(Records provided begins)

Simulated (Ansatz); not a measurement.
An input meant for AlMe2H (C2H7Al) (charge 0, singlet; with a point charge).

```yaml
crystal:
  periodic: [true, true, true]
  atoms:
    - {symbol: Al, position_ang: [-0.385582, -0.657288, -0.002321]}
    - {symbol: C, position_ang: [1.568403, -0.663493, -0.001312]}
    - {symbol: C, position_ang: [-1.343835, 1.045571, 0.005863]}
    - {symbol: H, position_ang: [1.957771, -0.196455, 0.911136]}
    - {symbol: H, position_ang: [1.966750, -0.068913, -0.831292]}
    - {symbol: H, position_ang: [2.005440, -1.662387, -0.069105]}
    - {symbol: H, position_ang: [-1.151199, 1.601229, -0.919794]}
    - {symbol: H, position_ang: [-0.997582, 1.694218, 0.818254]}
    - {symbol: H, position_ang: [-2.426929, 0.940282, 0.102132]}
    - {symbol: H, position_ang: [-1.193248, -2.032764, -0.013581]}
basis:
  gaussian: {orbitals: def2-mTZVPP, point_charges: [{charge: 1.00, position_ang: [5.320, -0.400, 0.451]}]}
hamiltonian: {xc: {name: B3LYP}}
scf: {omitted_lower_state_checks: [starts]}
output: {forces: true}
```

(Records provided ends)

## Assigned task:
Output every record without changing any wording.

## Your response:
Simulated (Ansatz); not a measurement.
An input meant for AlMe2H (C2H7Al) (charge 0, singlet; with a point charge).

```yaml
crystal:
  periodic: [true, true, true]
  atoms:
    - {symbol: Al, position_ang: [-0.385582, -0.657288, -0.002321]}
    - {symbol: C, position_ang: [1.568403, -0.663493, -0.001312]}
    - {symbol: C, position_ang: [-1.343835, 1.045571, 0.005863]}
    - {symbol: H, position_ang: [1.957771, -0.196455, 0.911136]}
    - {symbol: H, position_ang: [1.966750, -0.068913, -0.831292]}
    - {symbol: H, position_ang: [2.005440, -1.662387, -0.069105]}
    - {symbol: H, position_ang: [-1.151199, 1.601229, -0.919794]}
    - {symbol: H, position_ang: [-0.997582, 1.694218, 0.818254]}
    - {symbol: H, position_ang: [-2.426929, 0.940282, 0.102132]}
    - {symbol: H, position_ang: [-1.193248, -2.032764, -0.013581]}
basis:
  gaussian: {orbitals: def2-mTZVPP, point_charges: [{charge: 1.00, position_ang: [5.320, -0.400, 0.451]}]}
hamiltonian: {xc: {name: B3LYP}}
scf: {omitted_lower_state_checks: [starts]}
output: {forces: true}
```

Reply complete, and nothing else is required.